# Work instruction
Please copy out all the data. Every detail stays the same.

BEGIN

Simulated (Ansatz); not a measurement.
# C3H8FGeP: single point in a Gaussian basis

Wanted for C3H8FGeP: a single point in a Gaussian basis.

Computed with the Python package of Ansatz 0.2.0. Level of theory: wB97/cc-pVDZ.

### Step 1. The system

END

# Written reply
Simulated (Ansatz); not a measurement.
# C3H8FGeP: single point in a Gaussian basis

Wanted for C3H8FGeP: a single point in a Gaussian basis.

Computed with the Python package of Ansatz 0.2.0. Level of theory: wB97/cc-pVDZ.

### Step 1. The system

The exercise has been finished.